Work item: Exactly as they appear, set down all of the records.

The data:
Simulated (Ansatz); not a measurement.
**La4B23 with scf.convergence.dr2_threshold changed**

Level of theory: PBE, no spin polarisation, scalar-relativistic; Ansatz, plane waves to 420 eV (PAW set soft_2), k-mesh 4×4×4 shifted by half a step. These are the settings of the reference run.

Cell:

Written reply:
Simulated (Ansatz); not a measurement.
**La4B23 with scf.convergence.dr2_threshold changed**

Level of theory: PBE, no spin polarisation, scalar-relativistic; Ansatz, plane waves to 420 eV (PAW set soft_2), k-mesh 4×4×4 shifted by half a step. These are the settings of the reference run.

Cell:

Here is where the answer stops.